——
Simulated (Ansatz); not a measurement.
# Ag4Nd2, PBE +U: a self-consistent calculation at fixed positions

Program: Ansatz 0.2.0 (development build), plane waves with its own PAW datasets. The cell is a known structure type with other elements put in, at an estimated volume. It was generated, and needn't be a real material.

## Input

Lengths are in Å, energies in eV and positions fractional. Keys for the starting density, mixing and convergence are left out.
——

Repeat the records exactly, leaving out none of them.

Simulated (Ansatz); not a measurement.
# Ag4Nd2, PBE +U: a self-consistent calculation at fixed positions

Program: Ansatz 0.2.0 (development build), plane waves with its own PAW datasets. The cell is a known structure type with other elements put in, at an estimated volume. It was generated, and needn't be a real material.

## Input

Lengths are in Å, energies in eV and positions fractional. Keys for the starting density, mixing and convergence are left out.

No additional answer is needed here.